──────── Record set ────────

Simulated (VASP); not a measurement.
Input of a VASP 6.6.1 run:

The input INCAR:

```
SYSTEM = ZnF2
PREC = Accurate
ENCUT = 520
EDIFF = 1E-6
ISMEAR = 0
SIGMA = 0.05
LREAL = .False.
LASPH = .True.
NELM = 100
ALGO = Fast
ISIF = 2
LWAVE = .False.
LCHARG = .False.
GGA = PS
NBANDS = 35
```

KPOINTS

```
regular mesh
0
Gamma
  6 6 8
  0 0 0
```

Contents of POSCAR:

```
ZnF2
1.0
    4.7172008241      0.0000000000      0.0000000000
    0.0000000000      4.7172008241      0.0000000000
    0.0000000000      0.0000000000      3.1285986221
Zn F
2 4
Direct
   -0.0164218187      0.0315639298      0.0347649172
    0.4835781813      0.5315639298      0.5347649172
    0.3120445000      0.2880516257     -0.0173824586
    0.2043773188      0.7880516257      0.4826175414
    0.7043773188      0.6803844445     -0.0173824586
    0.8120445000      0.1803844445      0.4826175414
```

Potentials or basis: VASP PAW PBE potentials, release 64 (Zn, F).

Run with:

────────

Would you write out all the records exactly as they read?

- [Expected answer]
Simulated (VASP); not a measurement.
Input of a VASP 6.6.1 run:

The input INCAR:

```
SYSTEM = ZnF2
PREC = Accurate
ENCUT = 520
EDIFF = 1E-6
ISMEAR = 0
SIGMA = 0.05
LREAL = .False.
LASPH = .True.
NELM = 100
ALGO = Fast
ISIF = 2
LWAVE = .False.
LCHARG = .False.
GGA = PS
NBANDS = 35
```

KPOINTS

```
regular mesh
0
Gamma
  6 6 8
  0 0 0
```

Contents of POSCAR:

```
ZnF2
1.0
    4.7172008241      0.0000000000      0.0000000000
    0.0000000000      4.7172008241      0.0000000000
    0.0000000000      0.0000000000      3.1285986221
Zn F
2 4
Direct
   -0.0164218187      0.0315639298      0.0347649172
    0.4835781813      0.5315639298      0.5347649172
    0.3120445000      0.2880516257     -0.0173824586
    0.2043773188      0.7880516257      0.4826175414
    0.7043773188      0.6803844445     -0.0173824586
    0.8120445000      0.1803844445      0.4826175414
```

Potentials or basis: VASP PAW PBE potentials, release 64 (Zn, F).

Run with:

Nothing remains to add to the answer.